Data records:
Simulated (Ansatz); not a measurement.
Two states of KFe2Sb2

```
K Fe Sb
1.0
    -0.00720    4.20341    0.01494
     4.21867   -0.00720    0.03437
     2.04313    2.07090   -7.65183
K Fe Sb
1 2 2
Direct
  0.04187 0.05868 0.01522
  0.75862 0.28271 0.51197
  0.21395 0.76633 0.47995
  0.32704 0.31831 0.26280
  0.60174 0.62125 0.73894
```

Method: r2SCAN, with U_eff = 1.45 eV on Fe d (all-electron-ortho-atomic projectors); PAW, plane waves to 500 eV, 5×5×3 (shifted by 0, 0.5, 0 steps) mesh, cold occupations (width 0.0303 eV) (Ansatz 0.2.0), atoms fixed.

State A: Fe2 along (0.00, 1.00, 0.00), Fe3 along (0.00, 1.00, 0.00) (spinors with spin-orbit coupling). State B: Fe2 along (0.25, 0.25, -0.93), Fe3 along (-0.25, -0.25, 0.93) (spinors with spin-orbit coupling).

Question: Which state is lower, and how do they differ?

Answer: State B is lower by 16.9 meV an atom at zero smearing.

Work order: Reproduce each entry exactly, with nothing missing.

Task response:
Simulated (Ansatz); not a measurement.
Two states of KFe2Sb2

```
K Fe Sb
1.0
    -0.00720    4.20341    0.01494
     4.21867   -0.00720    0.03437
     2.04313    2.07090   -7.65183
K Fe Sb
1 2 2
Direct
  0.04187 0.05868 0.01522
  0.75862 0.28271 0.51197
  0.21395 0.76633 0.47995
  0.32704 0.31831 0.26280
  0.60174 0.62125 0.73894
```

Method: r2SCAN, with U_eff = 1.45 eV on Fe d (all-electron-ortho-atomic projectors); PAW, plane waves to 500 eV, 5×5×3 (shifted by 0, 0.5, 0 steps) mesh, cold occupations (width 0.0303 eV) (Ansatz 0.2.0), atoms fixed.

State A: Fe2 along (0.00, 1.00, 0.00), Fe3 along (0.00, 1.00, 0.00) (spinors with spin-orbit coupling). State B: Fe2 along (0.25, 0.25, -0.93), Fe3 along (-0.25, -0.25, 0.93) (spinors with spin-orbit coupling).

Question: Which state is lower, and how do they differ?

Answer: State B is lower by 16.9 meV an atom at zero smearing.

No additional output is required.